Data section:
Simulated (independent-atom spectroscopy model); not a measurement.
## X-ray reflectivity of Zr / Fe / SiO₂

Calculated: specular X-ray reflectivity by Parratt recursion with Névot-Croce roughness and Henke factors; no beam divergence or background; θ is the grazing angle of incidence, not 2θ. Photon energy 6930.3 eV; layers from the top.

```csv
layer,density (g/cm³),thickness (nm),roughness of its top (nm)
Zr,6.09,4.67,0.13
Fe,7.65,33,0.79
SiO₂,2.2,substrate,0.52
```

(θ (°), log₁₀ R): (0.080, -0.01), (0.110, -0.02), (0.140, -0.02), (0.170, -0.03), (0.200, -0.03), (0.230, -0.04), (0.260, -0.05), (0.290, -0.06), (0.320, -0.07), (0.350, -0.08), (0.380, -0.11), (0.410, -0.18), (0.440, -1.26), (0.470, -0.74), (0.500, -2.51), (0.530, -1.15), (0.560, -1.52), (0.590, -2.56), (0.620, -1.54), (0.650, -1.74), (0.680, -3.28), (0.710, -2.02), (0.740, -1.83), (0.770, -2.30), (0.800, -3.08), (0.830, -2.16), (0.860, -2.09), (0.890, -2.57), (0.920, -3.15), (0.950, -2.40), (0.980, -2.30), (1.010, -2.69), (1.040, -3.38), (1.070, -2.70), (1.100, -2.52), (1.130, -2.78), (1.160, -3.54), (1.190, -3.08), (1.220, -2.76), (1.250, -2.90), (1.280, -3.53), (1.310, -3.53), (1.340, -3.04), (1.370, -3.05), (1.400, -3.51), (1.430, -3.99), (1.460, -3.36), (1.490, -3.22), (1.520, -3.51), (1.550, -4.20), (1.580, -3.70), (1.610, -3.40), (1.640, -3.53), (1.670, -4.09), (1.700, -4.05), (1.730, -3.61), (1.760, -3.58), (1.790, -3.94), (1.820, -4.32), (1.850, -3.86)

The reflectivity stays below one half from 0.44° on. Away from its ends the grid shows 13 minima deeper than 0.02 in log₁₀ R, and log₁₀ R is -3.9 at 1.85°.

Work request: All lines from the beginning of the listing through the one with "## X-ray reflectivity of Zr / Fe / SiO₂" are to be restated word for word, and only those.

Answer section:
Simulated (independent-atom spectroscopy model); not a measurement.
## X-ray reflectivity of Zr / Fe / SiO₂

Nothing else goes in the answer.